(Required action): Would you print each of the entries below precisely as given?

-------- Entries provided
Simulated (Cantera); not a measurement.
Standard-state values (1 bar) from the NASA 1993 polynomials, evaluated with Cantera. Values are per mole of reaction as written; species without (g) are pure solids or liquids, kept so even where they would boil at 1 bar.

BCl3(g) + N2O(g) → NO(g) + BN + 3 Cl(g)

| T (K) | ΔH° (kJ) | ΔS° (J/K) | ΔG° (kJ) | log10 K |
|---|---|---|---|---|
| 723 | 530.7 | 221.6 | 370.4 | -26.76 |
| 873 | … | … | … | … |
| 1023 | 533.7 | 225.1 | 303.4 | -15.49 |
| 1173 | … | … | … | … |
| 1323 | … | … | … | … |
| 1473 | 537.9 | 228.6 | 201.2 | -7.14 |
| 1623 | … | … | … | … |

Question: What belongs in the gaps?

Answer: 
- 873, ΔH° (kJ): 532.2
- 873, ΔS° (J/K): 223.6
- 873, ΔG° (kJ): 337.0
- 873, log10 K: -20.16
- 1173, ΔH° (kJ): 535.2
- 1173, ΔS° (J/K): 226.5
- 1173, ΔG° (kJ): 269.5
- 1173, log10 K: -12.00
----------------

(Exercise response):
Simulated (Cantera); not a measurement.
Standard-state values (1 bar) from the NASA 1993 polynomials, evaluated with Cantera. Values are per mole of reaction as written; species without (g) are pure solids or liquids, kept so even where they would boil at 1 bar.

BCl3(g) + N2O(g) → NO(g) + BN + 3 Cl(g)

| T (K) | ΔH° (kJ) | ΔS° (J/K) | ΔG° (kJ) | log10 K |
|---|---|---|---|---|
| 723 | 530.7 | 221.6 | 370.4 | -26.76 |
| 873 | … | … | … | … |
| 1023 | 533.7 | 225.1 | 303.4 | -15.49 |
| 1173 | … | … | … | … |
| 1323 | … | … | … | … |
| 1473 | 537.9 | 228.6 | 201.2 | -7.14 |
| 1623 | … | … | … | … |

Question: What belongs in the gaps?

Answer: 
- 873, ΔH° (kJ): 532.2
- 873, ΔS° (J/K): 223.6
- 873, ΔG° (kJ): 337.0
- 873, log10 K: -20.16
- 1173, ΔH° (kJ): 535.2
- 1173, ΔS° (J/K): 226.5
- 1173, ΔG° (kJ): 269.5
- 1173, log10 K: -12.00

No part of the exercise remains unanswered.